* _DATA FOR ANALYSIS_
----------------

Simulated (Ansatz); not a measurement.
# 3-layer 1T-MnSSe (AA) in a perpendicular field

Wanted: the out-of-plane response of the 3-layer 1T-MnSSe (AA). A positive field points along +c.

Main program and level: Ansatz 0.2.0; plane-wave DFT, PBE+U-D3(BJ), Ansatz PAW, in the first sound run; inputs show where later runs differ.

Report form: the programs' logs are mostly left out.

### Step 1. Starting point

----------------

Your task is to retype all of the records exactly.

* _TASK RESULT_
Simulated (Ansatz); not a measurement.
# 3-layer 1T-MnSSe (AA) in a perpendicular field

Wanted: the out-of-plane response of the 3-layer 1T-MnSSe (AA). A positive field points along +c.

Main program and level: Ansatz 0.2.0; plane-wave DFT, PBE+U-D3(BJ), Ansatz PAW, in the first sound run; inputs show where later runs differ.

Report form: the programs' logs are mostly left out.

### Step 1. Starting point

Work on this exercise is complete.